> _WORK ITEM_
Every record below must be returned exactly as it was received.

> _SUPPLIED MATERIAL_
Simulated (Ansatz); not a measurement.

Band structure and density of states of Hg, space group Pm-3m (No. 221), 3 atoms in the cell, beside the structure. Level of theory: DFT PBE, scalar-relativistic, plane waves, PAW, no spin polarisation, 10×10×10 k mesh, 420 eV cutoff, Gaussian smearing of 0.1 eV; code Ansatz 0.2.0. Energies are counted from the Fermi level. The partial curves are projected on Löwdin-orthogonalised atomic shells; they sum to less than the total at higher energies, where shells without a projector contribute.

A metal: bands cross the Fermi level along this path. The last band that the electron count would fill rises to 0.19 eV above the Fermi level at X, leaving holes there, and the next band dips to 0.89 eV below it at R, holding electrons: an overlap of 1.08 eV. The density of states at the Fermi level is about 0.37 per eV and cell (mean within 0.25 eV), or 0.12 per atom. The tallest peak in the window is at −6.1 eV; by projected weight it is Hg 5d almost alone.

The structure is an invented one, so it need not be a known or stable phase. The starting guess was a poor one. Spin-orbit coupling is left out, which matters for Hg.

> _RESPONSE AREA_
Simulated (Ansatz); not a measurement.

Band structure and density of states of Hg, space group Pm-3m (No. 221), 3 atoms in the cell, beside the structure. Level of theory: DFT PBE, scalar-relativistic, plane waves, PAW, no spin polarisation, 10×10×10 k mesh, 420 eV cutoff, Gaussian smearing of 0.1 eV; code Ansatz 0.2.0. Energies are counted from the Fermi level. The partial curves are projected on Löwdin-orthogonalised atomic shells; they sum to less than the total at higher energies, where shells without a projector contribute.

A metal: bands cross the Fermi level along this path. The last band that the electron count would fill rises to 0.19 eV above the Fermi level at X, leaving holes there, and the next band dips to 0.89 eV below it at R, holding electrons: an overlap of 1.08 eV. The density of states at the Fermi level is about 0.37 per eV and cell (mean within 0.25 eV), or 0.12 per atom. The tallest peak in the window is at −6.1 eV; by projected weight it is Hg 5d almost alone.

The structure is an invented one, so it need not be a known or stable phase. The starting guess was a poor one. Spin-orbit coupling is left out, which matters for Hg.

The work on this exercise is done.